_Listed entries_
● ● ●

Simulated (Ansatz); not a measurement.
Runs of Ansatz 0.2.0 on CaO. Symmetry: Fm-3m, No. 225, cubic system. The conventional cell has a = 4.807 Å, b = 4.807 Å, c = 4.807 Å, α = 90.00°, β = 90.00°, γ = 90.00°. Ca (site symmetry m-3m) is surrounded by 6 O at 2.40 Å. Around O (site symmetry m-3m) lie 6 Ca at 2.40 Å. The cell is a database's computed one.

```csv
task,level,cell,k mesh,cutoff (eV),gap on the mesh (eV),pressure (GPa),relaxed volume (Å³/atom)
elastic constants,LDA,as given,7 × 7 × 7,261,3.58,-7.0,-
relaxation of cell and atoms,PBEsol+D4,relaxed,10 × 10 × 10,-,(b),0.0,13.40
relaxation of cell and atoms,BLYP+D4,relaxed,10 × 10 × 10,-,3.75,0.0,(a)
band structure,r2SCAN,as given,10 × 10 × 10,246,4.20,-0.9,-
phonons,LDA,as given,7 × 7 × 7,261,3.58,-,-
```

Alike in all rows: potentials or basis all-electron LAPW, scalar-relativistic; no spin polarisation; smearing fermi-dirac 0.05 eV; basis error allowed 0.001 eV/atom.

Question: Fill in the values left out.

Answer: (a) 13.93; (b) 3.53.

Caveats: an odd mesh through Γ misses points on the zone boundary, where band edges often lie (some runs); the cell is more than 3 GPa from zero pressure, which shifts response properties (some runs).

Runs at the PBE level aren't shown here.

● ● ●

Quote the records above exactly, from the first line through the line containing "Question: Fill in the values left out.", and nothing more.

Simulated (Ansatz); not a measurement.
Runs of Ansatz 0.2.0 on CaO. Symmetry: Fm-3m, No. 225, cubic system. The conventional cell has a = 4.807 Å, b = 4.807 Å, c = 4.807 Å, α = 90.00°, β = 90.00°, γ = 90.00°. Ca (site symmetry m-3m) is surrounded by 6 O at 2.40 Å. Around O (site symmetry m-3m) lie 6 Ca at 2.40 Å. The cell is a database's computed one.

```csv
task,level,cell,k mesh,cutoff (eV),gap on the mesh (eV),pressure (GPa),relaxed volume (Å³/atom)
elastic constants,LDA,as given,7 × 7 × 7,261,3.58,-7.0,-
relaxation of cell and atoms,PBEsol+D4,relaxed,10 × 10 × 10,-,(b),0.0,13.40
relaxation of cell and atoms,BLYP+D4,relaxed,10 × 10 × 10,-,3.75,0.0,(a)
band structure,r2SCAN,as given,10 × 10 × 10,246,4.20,-0.9,-
phonons,LDA,as given,7 × 7 × 7,261,3.58,-,-
```

Alike in all rows: potentials or basis all-electron LAPW, scalar-relativistic; no spin polarisation; smearing fermi-dirac 0.05 eV; basis error allowed 0.001 eV/atom.

Question: Fill in the values left out.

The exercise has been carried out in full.